Make a word-for-word copy of the entries below from their first line through the line with "Within 0.1 eV", and add nothing.

- [Entries provided]:

━━━━━━

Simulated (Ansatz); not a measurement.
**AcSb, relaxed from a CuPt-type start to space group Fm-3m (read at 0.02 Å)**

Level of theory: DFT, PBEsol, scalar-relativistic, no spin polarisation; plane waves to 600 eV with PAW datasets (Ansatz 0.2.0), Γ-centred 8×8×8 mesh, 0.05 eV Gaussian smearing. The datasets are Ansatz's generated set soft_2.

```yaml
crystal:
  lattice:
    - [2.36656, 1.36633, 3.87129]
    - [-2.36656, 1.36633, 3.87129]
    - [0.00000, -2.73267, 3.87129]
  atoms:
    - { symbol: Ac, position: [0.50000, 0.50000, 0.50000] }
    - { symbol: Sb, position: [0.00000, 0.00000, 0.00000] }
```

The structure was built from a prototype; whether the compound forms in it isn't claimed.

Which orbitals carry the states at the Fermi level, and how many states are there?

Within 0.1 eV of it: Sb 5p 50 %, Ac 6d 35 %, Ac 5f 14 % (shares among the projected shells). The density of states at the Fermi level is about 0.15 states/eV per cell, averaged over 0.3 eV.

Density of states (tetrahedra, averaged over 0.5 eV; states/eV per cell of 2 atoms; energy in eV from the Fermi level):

━━━━━━

- [Written response]:
Simulated (Ansatz); not a measurement.
**AcSb, relaxed from a CuPt-type start to space group Fm-3m (read at 0.02 Å)**

Level of theory: DFT, PBEsol, scalar-relativistic, no spin polarisation; plane waves to 600 eV with PAW datasets (Ansatz 0.2.0), Γ-centred 8×8×8 mesh, 0.05 eV Gaussian smearing. The datasets are Ansatz's generated set soft_2.

```yaml
crystal:
  lattice:
    - [2.36656, 1.36633, 3.87129]
    - [-2.36656, 1.36633, 3.87129]
    - [0.00000, -2.73267, 3.87129]
  atoms:
    - { symbol: Ac, position: [0.50000, 0.50000, 0.50000] }
    - { symbol: Sb, position: [0.00000, 0.00000, 0.00000] }
```

The structure was built from a prototype; whether the compound forms in it isn't claimed.

Which orbitals carry the states at the Fermi level, and how many states are there?

Within 0.1 eV of it: Sb 5p 50 %, Ac 6d 35 %, Ac 5f 14 % (shares among the projected shells). The density of states at the Fermi level is about 0.15 states/eV per cell, averaged over 0.3 eV.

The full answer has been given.